◆ **Work item**
Retype each line exactly as it stands, beginning at the first line of the material and finishing with the line that contains "A star marks".

(Beginning of Listed entries)

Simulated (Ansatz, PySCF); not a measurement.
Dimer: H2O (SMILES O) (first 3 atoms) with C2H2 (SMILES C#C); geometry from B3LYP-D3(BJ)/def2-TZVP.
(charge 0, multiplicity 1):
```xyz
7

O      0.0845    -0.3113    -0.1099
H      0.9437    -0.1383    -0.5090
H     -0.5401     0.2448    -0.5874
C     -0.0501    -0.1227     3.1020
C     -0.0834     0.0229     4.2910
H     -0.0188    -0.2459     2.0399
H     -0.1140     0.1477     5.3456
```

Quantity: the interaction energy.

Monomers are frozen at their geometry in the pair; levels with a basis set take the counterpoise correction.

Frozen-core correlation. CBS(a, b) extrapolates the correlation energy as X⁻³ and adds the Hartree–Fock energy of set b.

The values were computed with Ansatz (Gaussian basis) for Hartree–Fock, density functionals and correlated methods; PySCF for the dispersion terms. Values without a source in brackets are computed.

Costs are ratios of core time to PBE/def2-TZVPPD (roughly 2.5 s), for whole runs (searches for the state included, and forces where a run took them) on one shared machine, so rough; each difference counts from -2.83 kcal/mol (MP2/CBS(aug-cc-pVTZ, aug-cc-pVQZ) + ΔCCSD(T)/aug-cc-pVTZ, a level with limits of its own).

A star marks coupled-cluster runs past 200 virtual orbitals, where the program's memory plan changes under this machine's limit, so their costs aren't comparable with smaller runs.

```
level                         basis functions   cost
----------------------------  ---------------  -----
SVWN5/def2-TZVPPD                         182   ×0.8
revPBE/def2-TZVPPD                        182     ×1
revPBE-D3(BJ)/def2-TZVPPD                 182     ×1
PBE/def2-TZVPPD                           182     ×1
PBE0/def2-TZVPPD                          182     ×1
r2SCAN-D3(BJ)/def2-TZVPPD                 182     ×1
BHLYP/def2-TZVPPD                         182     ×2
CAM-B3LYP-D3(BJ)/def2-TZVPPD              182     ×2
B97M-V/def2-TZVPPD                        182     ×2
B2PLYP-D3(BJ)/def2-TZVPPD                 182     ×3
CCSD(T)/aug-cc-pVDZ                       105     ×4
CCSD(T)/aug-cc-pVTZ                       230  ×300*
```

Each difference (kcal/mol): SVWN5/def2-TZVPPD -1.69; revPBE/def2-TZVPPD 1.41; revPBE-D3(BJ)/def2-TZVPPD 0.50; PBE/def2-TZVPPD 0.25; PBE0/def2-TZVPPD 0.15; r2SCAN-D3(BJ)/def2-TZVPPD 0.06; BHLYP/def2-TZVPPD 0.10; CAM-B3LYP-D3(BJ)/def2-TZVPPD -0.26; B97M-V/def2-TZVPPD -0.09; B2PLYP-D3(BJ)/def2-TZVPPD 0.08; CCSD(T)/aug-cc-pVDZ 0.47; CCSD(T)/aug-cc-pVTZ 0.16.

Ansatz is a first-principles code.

(End of Listed entries)

◆ **Exercise result**
Simulated (Ansatz, PySCF); not a measurement.
Dimer: H2O (SMILES O) (first 3 atoms) with C2H2 (SMILES C#C); geometry from B3LYP-D3(BJ)/def2-TZVP.
(charge 0, multiplicity 1):
```xyz
7

O      0.0845    -0.3113    -0.1099
H      0.9437    -0.1383    -0.5090
H     -0.5401     0.2448    -0.5874
C     -0.0501    -0.1227     3.1020
C     -0.0834     0.0229     4.2910
H     -0.0188    -0.2459     2.0399
H     -0.1140     0.1477     5.3456
```

Quantity: the interaction energy.

Monomers are frozen at their geometry in the pair; levels with a basis set take the counterpoise correction.

Frozen-core correlation. CBS(a, b) extrapolates the correlation energy as X⁻³ and adds the Hartree–Fock energy of set b.

The values were computed with Ansatz (Gaussian basis) for Hartree–Fock, density functionals and correlated methods; PySCF for the dispersion terms. Values without a source in brackets are computed.

Costs are ratios of core time to PBE/def2-TZVPPD (roughly 2.5 s), for whole runs (searches for the state included, and forces where a run took them) on one shared machine, so rough; each difference counts from -2.83 kcal/mol (MP2/CBS(aug-cc-pVTZ, aug-cc-pVQZ) + ΔCCSD(T)/aug-cc-pVTZ, a level with limits of its own).

A star marks coupled-cluster runs past 200 virtual orbitals, where the program's memory plan changes under this machine's limit, so their costs aren't comparable with smaller runs.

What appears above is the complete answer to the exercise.